▶ **Work task**: Would you retype all of these records exactly?

▶ **Data**:
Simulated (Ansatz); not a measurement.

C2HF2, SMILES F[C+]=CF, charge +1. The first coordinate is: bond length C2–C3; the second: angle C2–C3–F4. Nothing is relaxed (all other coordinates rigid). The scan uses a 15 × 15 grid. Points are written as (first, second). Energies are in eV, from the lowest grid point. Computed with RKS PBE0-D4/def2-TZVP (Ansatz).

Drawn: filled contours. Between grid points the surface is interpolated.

▶ **Answer space**:
Simulated (Ansatz); not a measurement.

C2HF2, SMILES F[C+]=CF, charge +1. The first coordinate is: bond length C2–C3; the second: angle C2–C3–F4. Nothing is relaxed (all other coordinates rigid). The scan uses a 15 × 15 grid. Points are written as (first, second). Energies are in eV, from the lowest grid point. Computed with RKS PBE0-D4/def2-TZVP (Ansatz).

Drawn: filled contours. Between grid points the surface is interpolated.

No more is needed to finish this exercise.